══════════════════════════════
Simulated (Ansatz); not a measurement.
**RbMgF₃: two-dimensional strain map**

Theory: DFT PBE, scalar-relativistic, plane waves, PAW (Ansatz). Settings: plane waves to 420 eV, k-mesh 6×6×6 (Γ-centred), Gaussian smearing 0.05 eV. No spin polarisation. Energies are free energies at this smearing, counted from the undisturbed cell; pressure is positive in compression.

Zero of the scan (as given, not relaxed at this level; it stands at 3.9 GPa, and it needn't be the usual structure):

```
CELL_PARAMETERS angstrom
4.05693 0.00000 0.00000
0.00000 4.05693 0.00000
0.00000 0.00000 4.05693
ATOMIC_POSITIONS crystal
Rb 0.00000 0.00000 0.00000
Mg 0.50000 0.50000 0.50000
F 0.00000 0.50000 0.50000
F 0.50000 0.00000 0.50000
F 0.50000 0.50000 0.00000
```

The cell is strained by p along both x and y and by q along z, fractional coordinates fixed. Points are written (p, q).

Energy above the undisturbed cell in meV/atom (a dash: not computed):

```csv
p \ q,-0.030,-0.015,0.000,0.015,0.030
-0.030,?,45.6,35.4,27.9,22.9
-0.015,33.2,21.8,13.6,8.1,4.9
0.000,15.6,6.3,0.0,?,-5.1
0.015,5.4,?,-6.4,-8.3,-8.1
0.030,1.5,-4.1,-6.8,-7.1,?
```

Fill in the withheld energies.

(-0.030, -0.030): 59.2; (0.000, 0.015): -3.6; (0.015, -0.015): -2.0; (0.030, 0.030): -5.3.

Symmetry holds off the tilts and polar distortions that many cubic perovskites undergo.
══════════════════════════════

- **ASSIGNED TASK**
At the first line of the material above, start reproducing each line exactly, and end with the line that holds "(-0.030, -0.030): 59.2;", adding nothing.

- **ANSWER SPACE**
Simulated (Ansatz); not a measurement.
**RbMgF₃: two-dimensional strain map**

Theory: DFT PBE, scalar-relativistic, plane waves, PAW (Ansatz). Settings: plane waves to 420 eV, k-mesh 6×6×6 (Γ-centred), Gaussian smearing 0.05 eV. No spin polarisation. Energies are free energies at this smearing, counted from the undisturbed cell; pressure is positive in compression.

Zero of the scan (as given, not relaxed at this level; it stands at 3.9 GPa, and it needn't be the usual structure):

```
CELL_PARAMETERS angstrom
4.05693 0.00000 0.00000
0.00000 4.05693 0.00000
0.00000 0.00000 4.05693
ATOMIC_POSITIONS crystal
Rb 0.00000 0.00000 0.00000
Mg 0.50000 0.50000 0.50000
F 0.00000 0.50000 0.50000
F 0.50000 0.00000 0.50000
F 0.50000 0.50000 0.00000
```

The cell is strained by p along both x and y and by q along z, fractional coordinates fixed. Points are written (p, q).

Energy above the undisturbed cell in meV/atom (a dash: not computed):

```csv
p \ q,-0.030,-0.015,0.000,0.015,0.030
-0.030,?,45.6,35.4,27.9,22.9
-0.015,33.2,21.8,13.6,8.1,4.9
0.000,15.6,6.3,0.0,?,-5.1
0.015,5.4,?,-6.4,-8.3,-8.1
0.030,1.5,-4.1,-6.8,-7.1,?
```

Fill in the withheld energies.

(-0.030, -0.030): 59.2; (0.000, 0.015): -3.6; (0.015, -0.015): -2.0; (0.030, 0.030): -5.3.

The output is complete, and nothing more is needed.